■ WORK ORDER ■
Without leaving anything out, print every line of the data.

■ PROVIDED RECORDS ■
☆ ☆ ☆
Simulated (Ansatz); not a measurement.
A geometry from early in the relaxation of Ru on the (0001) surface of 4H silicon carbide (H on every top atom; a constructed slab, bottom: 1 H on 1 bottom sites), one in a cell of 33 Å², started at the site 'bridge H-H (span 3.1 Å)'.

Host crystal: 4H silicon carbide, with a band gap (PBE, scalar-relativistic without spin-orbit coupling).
☆ ☆ ☆

■ TASK RESULT ■
Simulated (Ansatz); not a measurement.
A geometry from early in the relaxation of Ru on the (0001) surface of 4H silicon carbide (H on every top atom; a constructed slab, bottom: 1 H on 1 bottom sites), one in a cell of 33 Å², started at the site 'bridge H-H (span 3.1 Å)'.

Host crystal: 4H silicon carbide, with a band gap (PBE, scalar-relativistic without spin-orbit coupling).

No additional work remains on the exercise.